> _Entries provided_:
================================
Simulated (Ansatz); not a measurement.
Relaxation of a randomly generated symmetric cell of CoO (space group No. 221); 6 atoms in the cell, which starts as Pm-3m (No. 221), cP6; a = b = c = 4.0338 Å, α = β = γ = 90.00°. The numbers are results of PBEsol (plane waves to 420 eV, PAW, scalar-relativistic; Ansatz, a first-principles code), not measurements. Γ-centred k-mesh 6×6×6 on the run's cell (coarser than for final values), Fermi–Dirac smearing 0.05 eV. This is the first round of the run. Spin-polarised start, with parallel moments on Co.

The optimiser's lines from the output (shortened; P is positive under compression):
================================

> _Work request_: Output exactly the span of lines beginning at the first line of the records and ending at the line that holds "Relaxation of a", inclusive, with no other text.

> _Your solution_:
Simulated (Ansatz); not a measurement.
Relaxation of a randomly generated symmetric cell of CoO (space group No. 221); 6 atoms in the cell, which starts as Pm-3m (No. 221), cP6; a = b = c = 4.0338 Å, α = β = γ = 90.00°. The numbers are results of PBEsol (plane waves to 420 eV, PAW, scalar-relativistic; Ansatz, a first-principles code), not measurements. Γ-centred k-mesh 6×6×6 on the run's cell (coarser than for final values), Fermi–Dirac smearing 0.05 eV. This is the first round of the run. Spin-polarised start, with parallel moments on Co.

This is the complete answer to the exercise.